_REQUIRED ACTION:_ Copy, exactly and without additions, every line in the records below from the one holding "Q: What molar refraction does this α imply?" through the one holding "A: Lorentz–Lorenz: R", both ends included.

_DATA SHOWN:_
□ □ □ □ □

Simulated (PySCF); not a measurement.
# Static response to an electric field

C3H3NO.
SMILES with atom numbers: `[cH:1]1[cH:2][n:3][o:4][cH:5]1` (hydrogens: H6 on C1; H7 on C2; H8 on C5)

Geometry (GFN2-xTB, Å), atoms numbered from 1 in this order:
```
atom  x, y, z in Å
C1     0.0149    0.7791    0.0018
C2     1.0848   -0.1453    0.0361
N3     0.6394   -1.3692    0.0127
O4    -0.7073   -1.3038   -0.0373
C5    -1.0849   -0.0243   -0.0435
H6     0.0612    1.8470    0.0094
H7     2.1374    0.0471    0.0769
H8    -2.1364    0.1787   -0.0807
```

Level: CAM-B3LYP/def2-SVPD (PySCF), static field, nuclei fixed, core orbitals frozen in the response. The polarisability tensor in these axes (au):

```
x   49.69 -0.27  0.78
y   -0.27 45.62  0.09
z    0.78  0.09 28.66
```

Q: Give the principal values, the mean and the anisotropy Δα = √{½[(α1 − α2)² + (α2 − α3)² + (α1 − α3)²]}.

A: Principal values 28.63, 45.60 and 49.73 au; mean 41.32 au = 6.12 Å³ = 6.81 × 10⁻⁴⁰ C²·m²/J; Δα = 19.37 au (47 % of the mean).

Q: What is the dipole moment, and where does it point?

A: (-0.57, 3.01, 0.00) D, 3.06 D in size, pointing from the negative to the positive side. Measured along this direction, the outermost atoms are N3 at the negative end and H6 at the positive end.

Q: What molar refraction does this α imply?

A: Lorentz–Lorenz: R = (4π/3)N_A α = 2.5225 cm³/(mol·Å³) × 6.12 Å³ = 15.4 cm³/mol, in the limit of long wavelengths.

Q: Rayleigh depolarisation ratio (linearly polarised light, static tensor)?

□ □ □ □ □

_WRITTEN ANSWER:_
Q: What molar refraction does this α imply?

A: Lorentz–Lorenz: R = (4π/3)N_A α = 2.5225 cm³/(mol·Å³) × 6.12 Å³ = 15.4 cm³/mol, in the limit of long wavelengths.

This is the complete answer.